Study material:
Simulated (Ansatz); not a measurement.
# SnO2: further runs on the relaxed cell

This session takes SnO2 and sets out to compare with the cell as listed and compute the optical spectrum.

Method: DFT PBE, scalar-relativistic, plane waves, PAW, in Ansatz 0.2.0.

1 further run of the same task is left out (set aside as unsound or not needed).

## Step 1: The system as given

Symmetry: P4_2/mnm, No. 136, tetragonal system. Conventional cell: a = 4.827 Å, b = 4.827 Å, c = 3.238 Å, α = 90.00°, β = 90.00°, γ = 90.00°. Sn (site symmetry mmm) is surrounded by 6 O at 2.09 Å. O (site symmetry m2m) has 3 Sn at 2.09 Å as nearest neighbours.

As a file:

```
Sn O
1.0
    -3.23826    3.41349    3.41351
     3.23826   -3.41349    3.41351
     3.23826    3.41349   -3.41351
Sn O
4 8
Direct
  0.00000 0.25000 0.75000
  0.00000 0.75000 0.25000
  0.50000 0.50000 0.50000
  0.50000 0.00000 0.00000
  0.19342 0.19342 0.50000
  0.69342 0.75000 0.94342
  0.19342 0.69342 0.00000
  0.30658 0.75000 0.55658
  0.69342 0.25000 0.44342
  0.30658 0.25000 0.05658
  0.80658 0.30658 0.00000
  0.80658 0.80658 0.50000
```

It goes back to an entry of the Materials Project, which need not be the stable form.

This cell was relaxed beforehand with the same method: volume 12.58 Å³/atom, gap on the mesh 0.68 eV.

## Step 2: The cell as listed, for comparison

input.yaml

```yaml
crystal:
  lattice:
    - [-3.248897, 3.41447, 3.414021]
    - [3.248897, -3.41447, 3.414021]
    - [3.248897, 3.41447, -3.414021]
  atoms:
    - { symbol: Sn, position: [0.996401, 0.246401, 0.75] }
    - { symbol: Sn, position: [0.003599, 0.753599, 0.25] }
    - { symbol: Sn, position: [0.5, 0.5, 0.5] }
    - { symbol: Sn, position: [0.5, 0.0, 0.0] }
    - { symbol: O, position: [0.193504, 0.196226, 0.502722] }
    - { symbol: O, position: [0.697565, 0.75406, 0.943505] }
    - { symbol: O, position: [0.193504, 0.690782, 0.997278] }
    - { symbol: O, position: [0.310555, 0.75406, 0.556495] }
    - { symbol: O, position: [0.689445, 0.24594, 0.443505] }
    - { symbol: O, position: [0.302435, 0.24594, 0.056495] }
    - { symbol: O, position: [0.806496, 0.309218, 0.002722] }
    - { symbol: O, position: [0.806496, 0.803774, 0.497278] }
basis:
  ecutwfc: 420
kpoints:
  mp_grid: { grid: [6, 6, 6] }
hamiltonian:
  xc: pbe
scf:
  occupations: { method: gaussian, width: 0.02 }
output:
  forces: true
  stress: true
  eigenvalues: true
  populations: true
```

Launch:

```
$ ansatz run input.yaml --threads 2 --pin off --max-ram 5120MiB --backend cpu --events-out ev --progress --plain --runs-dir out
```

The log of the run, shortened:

Required action: Give again, exactly as written, every line from the first one above through the line that has "## Step 1: The system as given" in it.

Written solution:
Simulated (Ansatz); not a measurement.
# SnO2: further runs on the relaxed cell

This session takes SnO2 and sets out to compare with the cell as listed and compute the optical spectrum.

Method: DFT PBE, scalar-relativistic, plane waves, PAW, in Ansatz 0.2.0.

1 further run of the same task is left out (set aside as unsound or not needed).

## Step 1: The system as given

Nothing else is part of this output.